Could you set down exactly the lines of the data below, starting at the one that holds "-0.03 | 0.00 |" and ending at the one that holds "2.956 | 0.03 | 0.00 |", both included, and only those?

───── EXERCISE DATA ─────

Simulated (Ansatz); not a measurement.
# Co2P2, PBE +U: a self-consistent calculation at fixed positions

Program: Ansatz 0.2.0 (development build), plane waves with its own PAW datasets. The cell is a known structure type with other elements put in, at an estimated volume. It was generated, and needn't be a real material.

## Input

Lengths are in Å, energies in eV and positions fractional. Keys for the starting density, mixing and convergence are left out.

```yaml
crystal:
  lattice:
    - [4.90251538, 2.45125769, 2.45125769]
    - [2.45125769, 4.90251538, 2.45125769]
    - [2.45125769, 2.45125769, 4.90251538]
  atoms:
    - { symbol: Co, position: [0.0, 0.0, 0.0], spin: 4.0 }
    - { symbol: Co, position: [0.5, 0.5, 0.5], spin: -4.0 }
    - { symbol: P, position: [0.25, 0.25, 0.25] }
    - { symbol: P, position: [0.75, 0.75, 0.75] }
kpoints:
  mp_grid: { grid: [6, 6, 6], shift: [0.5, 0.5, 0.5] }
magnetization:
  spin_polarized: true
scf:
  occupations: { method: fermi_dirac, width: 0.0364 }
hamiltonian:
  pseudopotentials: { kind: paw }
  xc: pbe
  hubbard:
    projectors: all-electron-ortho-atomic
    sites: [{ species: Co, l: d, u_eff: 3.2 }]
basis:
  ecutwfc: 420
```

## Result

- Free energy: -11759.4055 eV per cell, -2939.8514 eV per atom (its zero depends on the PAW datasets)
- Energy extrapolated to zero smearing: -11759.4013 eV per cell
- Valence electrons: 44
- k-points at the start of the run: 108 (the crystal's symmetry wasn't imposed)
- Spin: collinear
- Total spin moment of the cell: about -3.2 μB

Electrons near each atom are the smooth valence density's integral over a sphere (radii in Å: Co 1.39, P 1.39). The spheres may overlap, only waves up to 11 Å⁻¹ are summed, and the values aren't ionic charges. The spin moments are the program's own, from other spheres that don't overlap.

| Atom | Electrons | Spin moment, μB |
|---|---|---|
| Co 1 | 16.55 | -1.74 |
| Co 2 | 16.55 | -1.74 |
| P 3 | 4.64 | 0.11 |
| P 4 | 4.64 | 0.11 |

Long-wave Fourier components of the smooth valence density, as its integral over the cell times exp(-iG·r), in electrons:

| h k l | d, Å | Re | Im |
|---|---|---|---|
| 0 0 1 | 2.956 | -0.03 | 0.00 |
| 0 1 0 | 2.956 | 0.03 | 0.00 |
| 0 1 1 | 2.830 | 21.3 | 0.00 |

─────

TASK RESULT:
| 0 0 1 | 2.956 | -0.03 | 0.00 |
| 0 1 0 | 2.956 | 0.03 | 0.00 |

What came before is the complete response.